## TASK ITEM
An exact restatement of the records below is expected.

## SUPPLIED MATERIAL
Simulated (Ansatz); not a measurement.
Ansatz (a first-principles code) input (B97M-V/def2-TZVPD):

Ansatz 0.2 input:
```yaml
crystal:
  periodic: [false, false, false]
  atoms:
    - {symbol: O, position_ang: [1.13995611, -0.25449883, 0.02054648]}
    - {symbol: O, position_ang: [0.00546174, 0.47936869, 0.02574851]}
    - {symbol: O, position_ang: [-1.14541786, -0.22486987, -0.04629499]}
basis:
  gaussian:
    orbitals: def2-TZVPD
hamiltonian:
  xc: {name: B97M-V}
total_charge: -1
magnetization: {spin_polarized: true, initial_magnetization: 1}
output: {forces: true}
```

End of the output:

## PROBLEM SOLUTION
Simulated (Ansatz); not a measurement.
Ansatz (a first-principles code) input (B97M-V/def2-TZVPD):

Ansatz 0.2 input:
```yaml
crystal:
  periodic: [false, false, false]
  atoms:
    - {symbol: O, position_ang: [1.13995611, -0.25449883, 0.02054648]}
    - {symbol: O, position_ang: [0.00546174, 0.47936869, 0.02574851]}
    - {symbol: O, position_ang: [-1.14541786, -0.22486987, -0.04629499]}
basis:
  gaussian:
    orbitals: def2-TZVPD
hamiltonian:
  xc: {name: B97M-V}
total_charge: -1
magnetization: {spin_polarized: true, initial_magnetization: 1}
output: {forces: true}
```

End of the output:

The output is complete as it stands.